■ **ACTION ITEM**
When you reach the line containing "Calculated: specular X-ray" in the entries below, begin reproducing lines exactly, and stop once the line containing "(θ (°), log₁₀" is done.

■ **GIVEN INFORMATION**
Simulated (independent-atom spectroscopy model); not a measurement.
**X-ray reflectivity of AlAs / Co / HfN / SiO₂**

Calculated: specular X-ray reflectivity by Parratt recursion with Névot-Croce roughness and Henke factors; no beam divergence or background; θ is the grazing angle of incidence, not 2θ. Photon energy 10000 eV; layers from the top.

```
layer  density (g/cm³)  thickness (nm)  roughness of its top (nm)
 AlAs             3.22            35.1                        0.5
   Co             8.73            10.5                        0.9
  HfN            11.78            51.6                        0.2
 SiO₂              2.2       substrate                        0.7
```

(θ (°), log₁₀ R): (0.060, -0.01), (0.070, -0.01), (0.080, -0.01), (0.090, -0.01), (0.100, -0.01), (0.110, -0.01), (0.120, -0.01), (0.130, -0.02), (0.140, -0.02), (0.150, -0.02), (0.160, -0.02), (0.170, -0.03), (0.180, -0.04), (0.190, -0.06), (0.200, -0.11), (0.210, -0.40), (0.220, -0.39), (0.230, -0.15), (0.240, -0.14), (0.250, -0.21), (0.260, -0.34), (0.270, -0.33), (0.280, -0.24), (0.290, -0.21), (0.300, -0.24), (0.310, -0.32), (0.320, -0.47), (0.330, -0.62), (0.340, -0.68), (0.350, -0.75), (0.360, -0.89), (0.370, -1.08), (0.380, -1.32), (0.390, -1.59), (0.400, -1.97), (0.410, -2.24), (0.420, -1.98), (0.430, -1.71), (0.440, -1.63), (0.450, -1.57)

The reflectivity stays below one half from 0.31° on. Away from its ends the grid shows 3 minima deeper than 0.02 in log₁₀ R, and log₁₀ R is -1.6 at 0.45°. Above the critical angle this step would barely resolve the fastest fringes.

■ **REPLY**
Calculated: specular X-ray reflectivity by Parratt recursion with Névot-Croce roughness and Henke factors; no beam divergence or background; θ is the grazing angle of incidence, not 2θ. Photon energy 10000 eV; layers from the top.

```
layer  density (g/cm³)  thickness (nm)  roughness of its top (nm)
 AlAs             3.22            35.1                        0.5
   Co             8.73            10.5                        0.9
  HfN            11.78            51.6                        0.2
 SiO₂              2.2       substrate                        0.7
```

(θ (°), log₁₀ R): (0.060, -0.01), (0.070, -0.01), (0.080, -0.01), (0.090, -0.01), (0.100, -0.01), (0.110, -0.01), (0.120, -0.01), (0.130, -0.02), (0.140, -0.02), (0.150, -0.02), (0.160, -0.02), (0.170, -0.03), (0.180, -0.04), (0.190, -0.06), (0.200, -0.11), (0.210, -0.40), (0.220, -0.39), (0.230, -0.15), (0.240, -0.14), (0.250, -0.21), (0.260, -0.34), (0.270, -0.33), (0.280, -0.24), (0.290, -0.21), (0.300, -0.24), (0.310, -0.32), (0.320, -0.47), (0.330, -0.62), (0.340, -0.68), (0.350, -0.75), (0.360, -0.89), (0.370, -1.08), (0.380, -1.32), (0.390, -1.59), (0.400, -1.97), (0.410, -2.24), (0.420, -1.98), (0.430, -1.71), (0.440, -1.63), (0.450, -1.57)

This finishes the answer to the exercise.